Write out again, please, the records below from the first line to the line holding "Spin–orbit coupling is", inclusive, and nothing else.

┄┄┄┄┄┄┄┄┄┄┄┄┄┄┄┄┄┄┄┄

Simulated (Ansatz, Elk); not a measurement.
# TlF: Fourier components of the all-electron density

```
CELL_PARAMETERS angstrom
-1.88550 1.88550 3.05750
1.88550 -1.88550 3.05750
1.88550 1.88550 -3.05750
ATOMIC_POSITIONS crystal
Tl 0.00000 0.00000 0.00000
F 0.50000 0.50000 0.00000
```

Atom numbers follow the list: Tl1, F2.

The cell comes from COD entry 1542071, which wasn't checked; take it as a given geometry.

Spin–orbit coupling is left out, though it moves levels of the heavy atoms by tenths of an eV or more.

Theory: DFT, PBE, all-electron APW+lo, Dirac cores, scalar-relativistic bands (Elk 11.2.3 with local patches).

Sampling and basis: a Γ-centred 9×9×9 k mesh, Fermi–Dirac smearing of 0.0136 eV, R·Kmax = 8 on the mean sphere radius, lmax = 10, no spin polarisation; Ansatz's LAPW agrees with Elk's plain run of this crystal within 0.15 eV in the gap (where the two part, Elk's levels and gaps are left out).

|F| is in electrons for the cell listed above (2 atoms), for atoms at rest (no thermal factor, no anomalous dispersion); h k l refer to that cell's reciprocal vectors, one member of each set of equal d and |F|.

┄┄┄┄┄┄┄┄┄┄┄┄┄┄┄┄┄┄┄┄

Response box:
Simulated (Ansatz, Elk); not a measurement.
# TlF: Fourier components of the all-electron density

```
CELL_PARAMETERS angstrom
-1.88550 1.88550 3.05750
1.88550 -1.88550 3.05750
1.88550 1.88550 -3.05750
ATOMIC_POSITIONS crystal
Tl 0.00000 0.00000 0.00000
F 0.50000 0.50000 0.00000
```

Atom numbers follow the list: Tl1, F2.

The cell comes from COD entry 1542071, which wasn't checked; take it as a given geometry.

Spin–orbit coupling is left out, though it moves levels of the heavy atoms by tenths of an eV or more.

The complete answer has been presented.